# # # # #

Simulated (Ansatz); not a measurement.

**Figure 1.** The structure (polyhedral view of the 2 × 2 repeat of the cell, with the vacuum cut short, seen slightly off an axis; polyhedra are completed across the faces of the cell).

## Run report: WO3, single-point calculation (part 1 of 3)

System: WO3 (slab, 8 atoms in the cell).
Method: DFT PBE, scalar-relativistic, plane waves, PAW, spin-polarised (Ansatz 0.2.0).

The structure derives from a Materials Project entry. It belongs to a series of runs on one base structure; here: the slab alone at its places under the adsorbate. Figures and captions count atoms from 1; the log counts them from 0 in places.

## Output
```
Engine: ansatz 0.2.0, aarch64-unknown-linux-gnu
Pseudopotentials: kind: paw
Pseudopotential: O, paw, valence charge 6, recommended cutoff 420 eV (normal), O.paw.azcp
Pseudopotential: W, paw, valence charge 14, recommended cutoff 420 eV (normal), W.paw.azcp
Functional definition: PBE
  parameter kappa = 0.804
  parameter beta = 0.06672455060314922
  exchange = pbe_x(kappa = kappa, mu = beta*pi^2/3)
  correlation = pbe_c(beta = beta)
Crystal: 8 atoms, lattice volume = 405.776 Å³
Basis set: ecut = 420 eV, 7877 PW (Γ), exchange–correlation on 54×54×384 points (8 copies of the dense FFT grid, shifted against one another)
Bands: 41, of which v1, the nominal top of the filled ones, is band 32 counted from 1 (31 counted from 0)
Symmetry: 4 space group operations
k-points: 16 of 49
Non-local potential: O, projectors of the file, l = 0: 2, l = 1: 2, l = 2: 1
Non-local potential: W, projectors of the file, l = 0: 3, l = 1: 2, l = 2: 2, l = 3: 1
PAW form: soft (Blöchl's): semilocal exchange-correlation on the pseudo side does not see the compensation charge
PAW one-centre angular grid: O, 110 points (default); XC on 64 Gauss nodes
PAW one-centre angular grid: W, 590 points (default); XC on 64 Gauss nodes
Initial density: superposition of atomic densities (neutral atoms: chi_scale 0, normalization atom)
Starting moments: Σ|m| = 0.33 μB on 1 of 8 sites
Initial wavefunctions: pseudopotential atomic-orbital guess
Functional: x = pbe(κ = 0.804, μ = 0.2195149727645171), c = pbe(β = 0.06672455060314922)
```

# # # # #

▸ **TASK ITEM**: Write out exactly the lines between the start of the entries and the line containing "Method: DFT PBE, scalar-relativistic, plane", including that line and the first one.

▸ **SOLUTION**:
Simulated (Ansatz); not a measurement.

**Figure 1.** The structure (polyhedral view of the 2 × 2 repeat of the cell, with the vacuum cut short, seen slightly off an axis; polyhedra are completed across the faces of the cell).

## Run report: WO3, single-point calculation (part 1 of 3)

System: WO3 (slab, 8 atoms in the cell).
Method: DFT PBE, scalar-relativistic, plane waves, PAW, spin-polarised (Ansatz 0.2.0).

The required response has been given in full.